[ACTIVITY]:
What you return must be every line from the beginning of the data through the line holding "Computed with PBE (plane waves, PAW; Ansatz).", unchanged.

[AVAILABLE DATA]:
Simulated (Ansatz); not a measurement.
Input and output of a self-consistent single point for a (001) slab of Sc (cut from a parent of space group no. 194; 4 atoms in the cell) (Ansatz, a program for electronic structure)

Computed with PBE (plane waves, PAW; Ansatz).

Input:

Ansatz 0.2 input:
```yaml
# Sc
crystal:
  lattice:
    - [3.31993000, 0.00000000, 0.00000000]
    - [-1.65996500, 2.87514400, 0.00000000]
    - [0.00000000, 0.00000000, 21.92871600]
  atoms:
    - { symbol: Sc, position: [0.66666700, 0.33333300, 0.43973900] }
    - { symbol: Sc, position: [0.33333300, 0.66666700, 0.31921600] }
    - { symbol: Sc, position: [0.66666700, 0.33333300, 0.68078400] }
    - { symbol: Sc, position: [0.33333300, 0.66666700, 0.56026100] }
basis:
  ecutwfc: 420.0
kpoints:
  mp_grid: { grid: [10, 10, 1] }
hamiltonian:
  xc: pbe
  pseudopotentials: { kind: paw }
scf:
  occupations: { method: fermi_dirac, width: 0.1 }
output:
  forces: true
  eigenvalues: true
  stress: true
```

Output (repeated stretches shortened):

[EXERCISE SOLUTION]:
Simulated (Ansatz); not a measurement.
Input and output of a self-consistent single point for a (001) slab of Sc (cut from a parent of space group no. 194; 4 atoms in the cell) (Ansatz, a program for electronic structure)

Computed with PBE (plane waves, PAW; Ansatz).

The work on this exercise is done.